Work instruction: Reproduce the records word for word, from the first line to the line containing "# What each method gives for GeS (Cmcm)".

Stored data:
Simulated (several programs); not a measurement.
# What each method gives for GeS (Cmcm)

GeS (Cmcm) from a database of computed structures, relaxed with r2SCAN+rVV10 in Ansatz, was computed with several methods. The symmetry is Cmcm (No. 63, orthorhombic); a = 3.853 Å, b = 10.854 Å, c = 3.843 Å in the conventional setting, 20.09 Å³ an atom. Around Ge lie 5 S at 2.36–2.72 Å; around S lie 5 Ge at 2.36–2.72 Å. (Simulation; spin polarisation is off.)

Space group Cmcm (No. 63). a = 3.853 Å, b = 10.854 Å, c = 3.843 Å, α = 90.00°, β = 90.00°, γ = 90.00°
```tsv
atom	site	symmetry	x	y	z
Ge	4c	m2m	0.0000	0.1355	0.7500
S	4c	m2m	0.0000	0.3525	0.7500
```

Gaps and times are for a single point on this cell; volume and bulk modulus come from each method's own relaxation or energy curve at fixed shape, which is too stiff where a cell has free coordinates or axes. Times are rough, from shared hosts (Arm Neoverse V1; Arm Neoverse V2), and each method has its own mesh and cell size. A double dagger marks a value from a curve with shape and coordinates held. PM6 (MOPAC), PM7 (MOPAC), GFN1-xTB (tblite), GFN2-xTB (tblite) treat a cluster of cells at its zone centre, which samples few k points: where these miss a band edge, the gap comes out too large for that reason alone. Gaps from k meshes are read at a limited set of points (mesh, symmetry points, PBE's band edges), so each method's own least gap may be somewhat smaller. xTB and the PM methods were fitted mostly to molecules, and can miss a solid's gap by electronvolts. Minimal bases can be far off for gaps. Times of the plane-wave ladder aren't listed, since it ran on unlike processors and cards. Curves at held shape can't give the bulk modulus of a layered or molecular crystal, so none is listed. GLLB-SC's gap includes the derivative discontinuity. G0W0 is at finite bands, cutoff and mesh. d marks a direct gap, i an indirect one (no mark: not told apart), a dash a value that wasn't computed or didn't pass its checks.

Response:
Simulated (several programs); not a measurement.
# What each method gives for GeS (Cmcm)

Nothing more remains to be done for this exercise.